Entries supplied:
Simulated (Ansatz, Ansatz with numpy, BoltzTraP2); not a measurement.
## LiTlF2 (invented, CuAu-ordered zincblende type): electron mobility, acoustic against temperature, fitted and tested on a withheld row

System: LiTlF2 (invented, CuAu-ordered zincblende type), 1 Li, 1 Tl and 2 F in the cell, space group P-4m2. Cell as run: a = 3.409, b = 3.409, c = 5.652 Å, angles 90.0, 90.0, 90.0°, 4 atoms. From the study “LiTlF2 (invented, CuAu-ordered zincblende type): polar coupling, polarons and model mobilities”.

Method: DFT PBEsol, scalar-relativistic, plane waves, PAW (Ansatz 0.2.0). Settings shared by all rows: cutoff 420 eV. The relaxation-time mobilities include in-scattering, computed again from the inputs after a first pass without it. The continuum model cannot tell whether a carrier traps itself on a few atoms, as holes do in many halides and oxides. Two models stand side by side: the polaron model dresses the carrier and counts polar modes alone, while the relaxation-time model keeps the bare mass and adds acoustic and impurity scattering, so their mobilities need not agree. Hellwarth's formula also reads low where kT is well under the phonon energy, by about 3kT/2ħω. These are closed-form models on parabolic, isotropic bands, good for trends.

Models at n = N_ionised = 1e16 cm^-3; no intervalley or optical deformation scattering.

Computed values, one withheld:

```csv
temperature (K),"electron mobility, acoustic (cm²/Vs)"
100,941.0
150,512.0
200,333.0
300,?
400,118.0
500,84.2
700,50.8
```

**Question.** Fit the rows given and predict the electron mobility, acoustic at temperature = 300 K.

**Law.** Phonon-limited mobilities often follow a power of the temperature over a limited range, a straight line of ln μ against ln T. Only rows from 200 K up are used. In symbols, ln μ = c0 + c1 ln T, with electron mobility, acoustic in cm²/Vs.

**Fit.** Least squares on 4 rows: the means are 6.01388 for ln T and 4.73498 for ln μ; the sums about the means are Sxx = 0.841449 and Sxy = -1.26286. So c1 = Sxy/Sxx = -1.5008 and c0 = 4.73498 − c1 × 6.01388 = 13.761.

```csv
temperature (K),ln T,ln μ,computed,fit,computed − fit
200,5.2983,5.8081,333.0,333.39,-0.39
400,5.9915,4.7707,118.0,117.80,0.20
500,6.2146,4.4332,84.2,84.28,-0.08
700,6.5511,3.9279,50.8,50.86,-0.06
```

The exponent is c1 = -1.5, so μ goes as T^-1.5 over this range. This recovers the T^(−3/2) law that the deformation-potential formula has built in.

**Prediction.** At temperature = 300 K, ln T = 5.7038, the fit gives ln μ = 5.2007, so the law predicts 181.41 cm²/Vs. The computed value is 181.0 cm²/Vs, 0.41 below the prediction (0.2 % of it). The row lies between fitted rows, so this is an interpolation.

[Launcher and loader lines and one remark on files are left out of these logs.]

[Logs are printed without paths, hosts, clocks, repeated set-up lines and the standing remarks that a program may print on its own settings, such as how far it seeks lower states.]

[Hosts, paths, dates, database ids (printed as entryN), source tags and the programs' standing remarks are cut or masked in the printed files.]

Action item: Return, please, the lines of the data from the first through the line containing "System: LiTlF2 (invented, CuAu-ordered", both kept, exactly as they stand and nothing more.

Task output:
Simulated (Ansatz, Ansatz with numpy, BoltzTraP2); not a measurement.
## LiTlF2 (invented, CuAu-ordered zincblende type): electron mobility, acoustic against temperature, fitted and tested on a withheld row

System: LiTlF2 (invented, CuAu-ordered zincblende type), 1 Li, 1 Tl and 2 F in the cell, space group P-4m2. Cell as run: a = 3.409, b = 3.409, c = 5.652 Å, angles 90.0, 90.0, 90.0°, 4 atoms. From the study “LiTlF2 (invented, CuAu-ordered zincblende type): polar coupling, polarons and model mobilities”.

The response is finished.